─── Material provided ───
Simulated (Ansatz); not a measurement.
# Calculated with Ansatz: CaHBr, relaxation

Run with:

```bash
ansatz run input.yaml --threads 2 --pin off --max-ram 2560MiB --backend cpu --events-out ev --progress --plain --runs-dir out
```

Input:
───

§ Required action
Exact copies of all the lines above are required.

§ Answer area
Simulated (Ansatz); not a measurement.
# Calculated with Ansatz: CaHBr, relaxation

Run with:

```bash
ansatz run input.yaml --threads 2 --pin off --max-ram 2560MiB --backend cpu --events-out ev --progress --plain --runs-dir out
```

Input:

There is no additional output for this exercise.